☆ ☆ ☆ ☆ ☆

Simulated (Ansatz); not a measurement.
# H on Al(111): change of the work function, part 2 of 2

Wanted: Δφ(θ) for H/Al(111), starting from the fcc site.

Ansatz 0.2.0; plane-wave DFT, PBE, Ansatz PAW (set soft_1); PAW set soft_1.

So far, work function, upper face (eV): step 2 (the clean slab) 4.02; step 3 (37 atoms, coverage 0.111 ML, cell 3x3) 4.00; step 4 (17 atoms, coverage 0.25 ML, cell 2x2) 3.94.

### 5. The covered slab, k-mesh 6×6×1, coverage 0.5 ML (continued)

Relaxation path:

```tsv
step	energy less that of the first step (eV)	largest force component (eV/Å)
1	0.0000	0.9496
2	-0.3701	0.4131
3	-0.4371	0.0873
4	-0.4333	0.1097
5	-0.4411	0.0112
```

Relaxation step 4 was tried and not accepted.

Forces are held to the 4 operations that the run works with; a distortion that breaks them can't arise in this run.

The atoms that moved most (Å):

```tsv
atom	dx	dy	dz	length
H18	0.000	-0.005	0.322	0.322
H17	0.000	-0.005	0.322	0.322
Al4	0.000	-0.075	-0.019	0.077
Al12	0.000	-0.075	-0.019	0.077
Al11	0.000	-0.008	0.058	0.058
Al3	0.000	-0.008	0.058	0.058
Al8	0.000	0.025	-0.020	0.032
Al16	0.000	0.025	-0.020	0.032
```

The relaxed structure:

☆ ☆ ☆ ☆ ☆

Transcribe all of the material above with complete accuracy.

Simulated (Ansatz); not a measurement.
# H on Al(111): change of the work function, part 2 of 2

Wanted: Δφ(θ) for H/Al(111), starting from the fcc site.

Ansatz 0.2.0; plane-wave DFT, PBE, Ansatz PAW (set soft_1); PAW set soft_1.

So far, work function, upper face (eV): step 2 (the clean slab) 4.02; step 3 (37 atoms, coverage 0.111 ML, cell 3x3) 4.00; step 4 (17 atoms, coverage 0.25 ML, cell 2x2) 3.94.

### 5. The covered slab, k-mesh 6×6×1, coverage 0.5 ML (continued)

Relaxation path:

```tsv
step	energy less that of the first step (eV)	largest force component (eV/Å)
1	0.0000	0.9496
2	-0.3701	0.4131
3	-0.4371	0.0873
4	-0.4333	0.1097
5	-0.4411	0.0112
```

Relaxation step 4 was tried and not accepted.

Forces are held to the 4 operations that the run works with; a distortion that breaks them can't arise in this run.

The atoms that moved most (Å):

```tsv
atom	dx	dy	dz	length
H18	0.000	-0.005	0.322	0.322
H17	0.000	-0.005	0.322	0.322
Al4	0.000	-0.075	-0.019	0.077
Al12	0.000	-0.075	-0.019	0.077
Al11	0.000	-0.008	0.058	0.058
Al3	0.000	-0.008	0.058	0.058
Al8	0.000	0.025	-0.020	0.032
Al16	0.000	0.025	-0.020	0.032
```

The relaxed structure:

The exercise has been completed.